#### REQUIREMENT
Give back all of the data exactly as written.

DATA RECORDS below:
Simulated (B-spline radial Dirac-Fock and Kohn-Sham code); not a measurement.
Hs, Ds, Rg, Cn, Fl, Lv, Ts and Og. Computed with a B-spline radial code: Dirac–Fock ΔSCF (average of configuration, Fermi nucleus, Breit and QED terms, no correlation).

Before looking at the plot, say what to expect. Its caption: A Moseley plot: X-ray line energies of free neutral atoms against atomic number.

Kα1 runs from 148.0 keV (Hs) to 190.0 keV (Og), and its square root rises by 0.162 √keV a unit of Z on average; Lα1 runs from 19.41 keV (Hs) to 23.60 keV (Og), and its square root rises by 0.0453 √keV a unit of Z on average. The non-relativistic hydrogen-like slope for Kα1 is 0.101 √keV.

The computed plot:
End of DATA RECORDS.

#### TASK OUTPUT
Simulated (B-spline radial Dirac-Fock and Kohn-Sham code); not a measurement.
Hs, Ds, Rg, Cn, Fl, Lv, Ts and Og. Computed with a B-spline radial code: Dirac–Fock ΔSCF (average of configuration, Fermi nucleus, Breit and QED terms, no correlation).

Before looking at the plot, say what to expect. Its caption: A Moseley plot: X-ray line energies of free neutral atoms against atomic number.

Kα1 runs from 148.0 keV (Hs) to 190.0 keV (Og), and its square root rises by 0.162 √keV a unit of Z on average; Lα1 runs from 19.41 keV (Hs) to 23.60 keV (Og), and its square root rises by 0.0453 √keV a unit of Z on average. The non-relativistic hydrogen-like slope for Kα1 is 0.101 √keV.

The computed plot:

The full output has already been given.